**Required action:**
Every line below must be reproduced exactly. Copy them all.

**Provided data:**
•••••
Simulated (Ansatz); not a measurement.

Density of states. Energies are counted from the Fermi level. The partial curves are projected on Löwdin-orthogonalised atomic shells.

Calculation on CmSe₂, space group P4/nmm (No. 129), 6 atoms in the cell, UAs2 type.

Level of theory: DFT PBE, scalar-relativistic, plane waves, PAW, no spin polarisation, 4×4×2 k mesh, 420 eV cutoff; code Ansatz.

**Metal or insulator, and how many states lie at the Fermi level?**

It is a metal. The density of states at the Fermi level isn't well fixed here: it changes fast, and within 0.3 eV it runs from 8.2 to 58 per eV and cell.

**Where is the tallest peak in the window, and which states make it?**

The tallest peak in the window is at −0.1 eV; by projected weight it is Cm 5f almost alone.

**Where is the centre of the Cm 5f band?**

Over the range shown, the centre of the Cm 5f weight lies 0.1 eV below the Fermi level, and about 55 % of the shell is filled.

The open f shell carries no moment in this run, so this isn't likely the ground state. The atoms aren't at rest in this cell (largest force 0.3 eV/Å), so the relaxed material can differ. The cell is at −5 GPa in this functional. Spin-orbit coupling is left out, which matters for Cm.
•••••

**Result:**
Simulated (Ansatz); not a measurement.

Density of states. Energies are counted from the Fermi level. The partial curves are projected on Löwdin-orthogonalised atomic shells.

Calculation on CmSe₂, space group P4/nmm (No. 129), 6 atoms in the cell, UAs2 type.

Level of theory: DFT PBE, scalar-relativistic, plane waves, PAW, no spin polarisation, 4×4×2 k mesh, 420 eV cutoff; code Ansatz.

**Metal or insulator, and how many states lie at the Fermi level?**

It is a metal. The density of states at the Fermi level isn't well fixed here: it changes fast, and within 0.3 eV it runs from 8.2 to 58 per eV and cell.

**Where is the tallest peak in the window, and which states make it?**

The tallest peak in the window is at −0.1 eV; by projected weight it is Cm 5f almost alone.

**Where is the centre of the Cm 5f band?**

Over the range shown, the centre of the Cm 5f weight lies 0.1 eV below the Fermi level, and about 55 % of the shell is filled.

The open f shell carries no moment in this run, so this isn't likely the ground state. The atoms aren't at rest in this cell (largest force 0.3 eV/Å), so the relaxed material can differ. The cell is at −5 GPa in this functional. Spin-orbit coupling is left out, which matters for Cm.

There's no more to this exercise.